- Work order -
A single stretch of the material below is to be transcribed exactly, starting at the line with "-0.50 | -0.12 |" and ending after the line with "Fit y of the".

»»
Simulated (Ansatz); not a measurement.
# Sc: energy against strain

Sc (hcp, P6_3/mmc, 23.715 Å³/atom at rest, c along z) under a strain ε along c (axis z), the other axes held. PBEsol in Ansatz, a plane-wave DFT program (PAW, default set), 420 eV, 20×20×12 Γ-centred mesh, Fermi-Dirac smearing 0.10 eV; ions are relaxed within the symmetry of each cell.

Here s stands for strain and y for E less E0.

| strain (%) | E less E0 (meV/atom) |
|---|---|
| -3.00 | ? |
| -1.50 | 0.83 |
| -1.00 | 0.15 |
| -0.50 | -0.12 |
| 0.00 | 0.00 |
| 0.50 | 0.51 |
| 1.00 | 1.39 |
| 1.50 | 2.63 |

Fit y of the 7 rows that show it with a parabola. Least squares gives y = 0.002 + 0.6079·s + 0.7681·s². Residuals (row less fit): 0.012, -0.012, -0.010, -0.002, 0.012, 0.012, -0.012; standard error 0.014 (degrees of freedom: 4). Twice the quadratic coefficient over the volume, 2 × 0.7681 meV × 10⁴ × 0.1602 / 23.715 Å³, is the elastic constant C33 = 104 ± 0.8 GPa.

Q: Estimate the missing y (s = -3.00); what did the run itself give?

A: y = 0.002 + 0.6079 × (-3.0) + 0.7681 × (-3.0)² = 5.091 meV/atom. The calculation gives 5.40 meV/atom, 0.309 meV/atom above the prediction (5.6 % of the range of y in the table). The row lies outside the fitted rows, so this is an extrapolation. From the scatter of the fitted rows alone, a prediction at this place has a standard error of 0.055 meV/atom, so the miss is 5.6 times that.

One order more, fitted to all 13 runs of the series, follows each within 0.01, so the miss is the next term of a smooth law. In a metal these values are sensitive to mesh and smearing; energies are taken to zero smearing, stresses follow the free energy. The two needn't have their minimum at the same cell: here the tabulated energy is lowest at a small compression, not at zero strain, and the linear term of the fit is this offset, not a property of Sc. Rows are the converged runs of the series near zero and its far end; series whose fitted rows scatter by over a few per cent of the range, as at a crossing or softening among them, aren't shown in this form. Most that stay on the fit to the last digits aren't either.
««

- Result -
| -0.50 | -0.12 |
| 0.00 | 0.00 |
| 0.50 | 0.51 |
| 1.00 | 1.39 |
| 1.50 | 2.63 |

Fit y of the 7 rows that show it with a parabola. Least squares gives y = 0.002 + 0.6079·s + 0.7681·s². Residuals (row less fit): 0.012, -0.012, -0.010, -0.002, 0.012, 0.012, -0.012; standard error 0.014 (degrees of freedom: 4). Twice the quadratic coefficient over the volume, 2 × 0.7681 meV × 10⁴ × 0.1602 / 23.715 Å³, is the elastic constant C33 = 104 ± 0.8 GPa.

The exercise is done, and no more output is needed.